§ **INFORMATION GIVEN**
........

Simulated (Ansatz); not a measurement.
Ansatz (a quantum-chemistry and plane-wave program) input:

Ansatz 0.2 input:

........

The entries shown above must be reproduced in full, exactly as written.

Simulated (Ansatz); not a measurement.
Ansatz (a quantum-chemistry and plane-wave program) input:

Ansatz 0.2 input:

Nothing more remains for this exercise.